**Assignment**. Nothing after the line containing "width 0.05 eV |" belongs in the answer; write out exactly every line from the start of the material up to it, including it.

**Extracted data**.
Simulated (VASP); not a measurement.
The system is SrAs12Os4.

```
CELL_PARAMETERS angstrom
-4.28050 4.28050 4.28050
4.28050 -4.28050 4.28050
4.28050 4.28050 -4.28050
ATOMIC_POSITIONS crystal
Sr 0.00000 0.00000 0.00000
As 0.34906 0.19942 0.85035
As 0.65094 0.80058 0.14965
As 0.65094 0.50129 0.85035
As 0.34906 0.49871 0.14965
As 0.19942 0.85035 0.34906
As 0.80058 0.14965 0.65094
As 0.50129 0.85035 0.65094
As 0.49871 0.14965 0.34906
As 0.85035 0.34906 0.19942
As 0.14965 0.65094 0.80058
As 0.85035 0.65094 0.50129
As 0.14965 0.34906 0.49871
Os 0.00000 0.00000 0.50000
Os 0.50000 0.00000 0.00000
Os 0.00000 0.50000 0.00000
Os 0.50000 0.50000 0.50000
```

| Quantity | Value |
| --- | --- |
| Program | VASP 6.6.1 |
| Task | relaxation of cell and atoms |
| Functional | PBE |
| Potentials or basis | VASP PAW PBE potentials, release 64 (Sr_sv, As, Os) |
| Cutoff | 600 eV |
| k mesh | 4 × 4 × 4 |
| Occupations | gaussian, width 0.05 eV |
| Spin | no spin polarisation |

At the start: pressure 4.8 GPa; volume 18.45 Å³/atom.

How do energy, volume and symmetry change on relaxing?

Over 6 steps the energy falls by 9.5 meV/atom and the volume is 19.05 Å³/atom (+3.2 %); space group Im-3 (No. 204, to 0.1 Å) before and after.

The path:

**Answer section**.
Simulated (VASP); not a measurement.
The system is SrAs12Os4.

```
CELL_PARAMETERS angstrom
-4.28050 4.28050 4.28050
4.28050 -4.28050 4.28050
4.28050 4.28050 -4.28050
ATOMIC_POSITIONS crystal
Sr 0.00000 0.00000 0.00000
As 0.34906 0.19942 0.85035
As 0.65094 0.80058 0.14965
As 0.65094 0.50129 0.85035
As 0.34906 0.49871 0.14965
As 0.19942 0.85035 0.34906
As 0.80058 0.14965 0.65094
As 0.50129 0.85035 0.65094
As 0.49871 0.14965 0.34906
As 0.85035 0.34906 0.19942
As 0.14965 0.65094 0.80058
As 0.85035 0.65094 0.50129
As 0.14965 0.34906 0.49871
Os 0.00000 0.00000 0.50000
Os 0.50000 0.00000 0.00000
Os 0.00000 0.50000 0.00000
Os 0.50000 0.50000 0.50000
```

| Quantity | Value |
| --- | --- |
| Program | VASP 6.6.1 |
| Task | relaxation of cell and atoms |
| Functional | PBE |
| Potentials or basis | VASP PAW PBE potentials, release 64 (Sr_sv, As, Os) |
| Cutoff | 600 eV |
| k mesh | 4 × 4 × 4 |
| Occupations | gaussian, width 0.05 eV |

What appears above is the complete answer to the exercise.